» ACTION ITEM: Print the listing exactly.

MATERIAL SHOWN START
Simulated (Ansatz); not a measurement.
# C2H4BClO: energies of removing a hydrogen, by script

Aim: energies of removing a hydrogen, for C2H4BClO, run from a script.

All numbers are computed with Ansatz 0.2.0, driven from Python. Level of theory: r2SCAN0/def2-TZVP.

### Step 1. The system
MATERIAL SHOWN END

» ANSWER BOX:
Simulated (Ansatz); not a measurement.
# C2H4BClO: energies of removing a hydrogen, by script

Aim: energies of removing a hydrogen, for C2H4BClO, run from a script.

All numbers are computed with Ansatz 0.2.0, driven from Python. Level of theory: r2SCAN0/def2-TZVP.

### Step 1. The system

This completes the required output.